- _Work task_
Start with the first line of the material. Repeat each line exactly through the one that contains "- Valence electrons: 22".

- _Material provided_
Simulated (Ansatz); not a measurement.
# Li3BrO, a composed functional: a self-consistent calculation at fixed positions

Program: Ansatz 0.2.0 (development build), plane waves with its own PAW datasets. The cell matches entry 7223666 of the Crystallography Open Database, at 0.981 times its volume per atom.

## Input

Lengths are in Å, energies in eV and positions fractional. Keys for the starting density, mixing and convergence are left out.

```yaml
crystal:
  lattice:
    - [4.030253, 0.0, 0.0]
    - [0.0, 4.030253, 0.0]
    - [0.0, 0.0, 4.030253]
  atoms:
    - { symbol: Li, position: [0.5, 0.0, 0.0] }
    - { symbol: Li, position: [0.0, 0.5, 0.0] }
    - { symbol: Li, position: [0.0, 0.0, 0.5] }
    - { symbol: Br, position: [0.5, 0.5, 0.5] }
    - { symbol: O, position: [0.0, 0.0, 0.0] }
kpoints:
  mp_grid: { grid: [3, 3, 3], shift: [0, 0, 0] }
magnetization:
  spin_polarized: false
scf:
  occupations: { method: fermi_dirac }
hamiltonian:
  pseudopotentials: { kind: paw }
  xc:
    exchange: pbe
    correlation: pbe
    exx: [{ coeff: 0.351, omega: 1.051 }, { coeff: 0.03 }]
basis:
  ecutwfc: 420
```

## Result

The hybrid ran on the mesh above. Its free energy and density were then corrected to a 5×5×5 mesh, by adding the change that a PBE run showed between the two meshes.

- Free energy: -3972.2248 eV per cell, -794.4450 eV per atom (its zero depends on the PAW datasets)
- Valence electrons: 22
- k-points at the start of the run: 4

- _Task response_
Simulated (Ansatz); not a measurement.
# Li3BrO, a composed functional: a self-consistent calculation at fixed positions

Program: Ansatz 0.2.0 (development build), plane waves with its own PAW datasets. The cell matches entry 7223666 of the Crystallography Open Database, at 0.981 times its volume per atom.

## Input

Lengths are in Å, energies in eV and positions fractional. Keys for the starting density, mixing and convergence are left out.

```yaml
crystal:
  lattice:
    - [4.030253, 0.0, 0.0]
    - [0.0, 4.030253, 0.0]
    - [0.0, 0.0, 4.030253]
  atoms:
    - { symbol: Li, position: [0.5, 0.0, 0.0] }
    - { symbol: Li, position: [0.0, 0.5, 0.0] }
    - { symbol: Li, position: [0.0, 0.0, 0.5] }
    - { symbol: Br, position: [0.5, 0.5, 0.5] }
    - { symbol: O, position: [0.0, 0.0, 0.0] }
kpoints:
  mp_grid: { grid: [3, 3, 3], shift: [0, 0, 0] }
magnetization:
  spin_polarized: false
scf:
  occupations: { method: fermi_dirac }
hamiltonian:
  pseudopotentials: { kind: paw }
  xc:
    exchange: pbe
    correlation: pbe
    exx: [{ coeff: 0.351, omega: 1.051 }, { coeff: 0.03 }]
basis:
  ecutwfc: 420
```

## Result

The hybrid ran on the mesh above. Its free energy and density were then corrected to a 5×5×5 mesh, by adding the change that a PBE run showed between the two meshes.

- Free energy: -3972.2248 eV per cell, -794.4450 eV per atom (its zero depends on the PAW datasets)
- Valence electrons: 22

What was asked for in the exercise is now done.